## [Data excerpts]
= Beginning of Section =

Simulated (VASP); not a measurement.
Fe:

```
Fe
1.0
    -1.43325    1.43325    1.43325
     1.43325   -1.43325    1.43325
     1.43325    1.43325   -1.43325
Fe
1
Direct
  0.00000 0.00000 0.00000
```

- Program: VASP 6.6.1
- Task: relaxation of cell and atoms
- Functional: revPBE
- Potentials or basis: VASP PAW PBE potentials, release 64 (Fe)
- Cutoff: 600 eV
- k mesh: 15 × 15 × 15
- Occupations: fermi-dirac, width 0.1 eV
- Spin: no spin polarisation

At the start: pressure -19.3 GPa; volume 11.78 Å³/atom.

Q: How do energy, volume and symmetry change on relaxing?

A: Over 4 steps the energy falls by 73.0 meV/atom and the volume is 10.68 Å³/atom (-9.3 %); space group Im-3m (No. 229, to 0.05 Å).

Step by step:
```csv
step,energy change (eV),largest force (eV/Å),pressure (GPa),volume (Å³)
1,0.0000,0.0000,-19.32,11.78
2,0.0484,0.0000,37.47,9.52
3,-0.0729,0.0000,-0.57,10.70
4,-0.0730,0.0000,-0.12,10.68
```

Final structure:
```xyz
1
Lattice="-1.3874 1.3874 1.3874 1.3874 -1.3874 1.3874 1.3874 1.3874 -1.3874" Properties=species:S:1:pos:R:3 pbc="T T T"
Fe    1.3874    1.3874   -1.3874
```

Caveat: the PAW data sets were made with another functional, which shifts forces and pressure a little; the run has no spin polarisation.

= End of Section =

## [Work task]
Among the records above, a stretch begins at the line containing "- Task: relaxation of cell and atoms" and ends at the line containing "At the start: pressure". Restate that stretch word for word, and nothing else.

## [Result]
- Task: relaxation of cell and atoms
- Functional: revPBE
- Potentials or basis: VASP PAW PBE potentials, release 64 (Fe)
- Cutoff: 600 eV
- k mesh: 15 × 15 × 15
- Occupations: fermi-dirac, width 0.1 eV
- Spin: no spin polarisation

At the start: pressure -19.3 GPa; volume 11.78 Å³/atom.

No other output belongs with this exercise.